◆ Brief
Return only the stretch of the material below that begins with the line containing "gap**: 1.20 eV" and ends with the line containing "With PBEsol+SOC at", exactly; both of those lines belong to it.

◆ Material shown
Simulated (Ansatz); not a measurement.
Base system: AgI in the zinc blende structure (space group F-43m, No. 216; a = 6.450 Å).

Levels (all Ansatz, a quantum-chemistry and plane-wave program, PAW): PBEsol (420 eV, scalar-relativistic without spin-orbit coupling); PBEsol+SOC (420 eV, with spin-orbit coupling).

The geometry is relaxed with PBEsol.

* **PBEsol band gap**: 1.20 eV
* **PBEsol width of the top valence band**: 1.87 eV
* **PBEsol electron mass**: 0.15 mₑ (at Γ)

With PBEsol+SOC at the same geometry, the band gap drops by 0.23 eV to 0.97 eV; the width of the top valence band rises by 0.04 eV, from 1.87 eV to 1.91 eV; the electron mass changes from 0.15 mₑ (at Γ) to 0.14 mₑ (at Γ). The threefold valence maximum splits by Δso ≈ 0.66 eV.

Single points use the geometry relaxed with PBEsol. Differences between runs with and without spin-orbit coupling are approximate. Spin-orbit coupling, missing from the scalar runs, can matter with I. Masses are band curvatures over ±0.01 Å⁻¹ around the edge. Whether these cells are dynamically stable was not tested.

◆ Response
* **PBEsol band gap**: 1.20 eV
* **PBEsol width of the top valence band**: 1.87 eV
* **PBEsol electron mass**: 0.15 mₑ (at Γ)

With PBEsol+SOC at the same geometry, the band gap drops by 0.23 eV to 0.97 eV; the width of the top valence band rises by 0.04 eV, from 1.87 eV to 1.91 eV; the electron mass changes from 0.15 mₑ (at Γ) to 0.14 mₑ (at Γ). The threefold valence maximum splits by Δso ≈ 0.66 eV.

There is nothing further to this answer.